*** Block opens ***
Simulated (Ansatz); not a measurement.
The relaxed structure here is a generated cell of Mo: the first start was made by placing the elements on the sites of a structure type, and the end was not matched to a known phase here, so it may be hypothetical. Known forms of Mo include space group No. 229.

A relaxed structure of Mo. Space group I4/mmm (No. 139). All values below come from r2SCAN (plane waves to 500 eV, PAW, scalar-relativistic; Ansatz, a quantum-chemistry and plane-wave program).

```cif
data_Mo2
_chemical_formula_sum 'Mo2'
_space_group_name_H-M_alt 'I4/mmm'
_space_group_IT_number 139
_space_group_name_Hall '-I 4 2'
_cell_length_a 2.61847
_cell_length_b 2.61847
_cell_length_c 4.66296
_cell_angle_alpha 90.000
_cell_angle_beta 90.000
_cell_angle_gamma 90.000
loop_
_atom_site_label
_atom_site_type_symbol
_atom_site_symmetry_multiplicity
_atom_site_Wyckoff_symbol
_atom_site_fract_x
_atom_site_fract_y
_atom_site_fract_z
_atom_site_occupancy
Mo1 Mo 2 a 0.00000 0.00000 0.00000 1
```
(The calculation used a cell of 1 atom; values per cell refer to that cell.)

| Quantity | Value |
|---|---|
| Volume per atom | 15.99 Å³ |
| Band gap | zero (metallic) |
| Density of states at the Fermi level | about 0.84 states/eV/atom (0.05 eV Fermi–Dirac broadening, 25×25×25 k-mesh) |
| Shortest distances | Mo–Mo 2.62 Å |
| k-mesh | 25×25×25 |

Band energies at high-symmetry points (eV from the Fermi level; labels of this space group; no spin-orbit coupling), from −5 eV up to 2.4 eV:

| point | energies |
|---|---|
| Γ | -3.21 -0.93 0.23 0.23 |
*** Block closes ***

• ASSIGNMENT
Repeat the data precisely, reproducing every entry.

• RESPONSE
Simulated (Ansatz); not a measurement.
The relaxed structure here is a generated cell of Mo: the first start was made by placing the elements on the sites of a structure type, and the end was not matched to a known phase here, so it may be hypothetical. Known forms of Mo include space group No. 229.

A relaxed structure of Mo. Space group I4/mmm (No. 139). All values below come from r2SCAN (plane waves to 500 eV, PAW, scalar-relativistic; Ansatz, a quantum-chemistry and plane-wave program).

```cif
data_Mo2
_chemical_formula_sum 'Mo2'
_space_group_name_H-M_alt 'I4/mmm'
_space_group_IT_number 139
_space_group_name_Hall '-I 4 2'
_cell_length_a 2.61847
_cell_length_b 2.61847
_cell_length_c 4.66296
_cell_angle_alpha 90.000
_cell_angle_beta 90.000
_cell_angle_gamma 90.000
loop_
_atom_site_label
_atom_site_type_symbol
_atom_site_symmetry_multiplicity
_atom_site_Wyckoff_symbol
_atom_site_fract_x
_atom_site_fract_y
_atom_site_fract_z
_atom_site_occupancy
Mo1 Mo 2 a 0.00000 0.00000 0.00000 1
```
(The calculation used a cell of 1 atom; values per cell refer to that cell.)

| Quantity | Value |
|---|---|
| Volume per atom | 15.99 Å³ |
| Band gap | zero (metallic) |
| Density of states at the Fermi level | about 0.84 states/eV/atom (0.05 eV Fermi–Dirac broadening, 25×25×25 k-mesh) |
| Shortest distances | Mo–Mo 2.62 Å |
| k-mesh | 25×25×25 |

Band energies at high-symmetry points (eV from the Fermi level; labels of this space group; no spin-orbit coupling), from −5 eV up to 2.4 eV:

| point | energies |
|---|---|
| Γ | -3.21 -0.93 0.23 0.23 |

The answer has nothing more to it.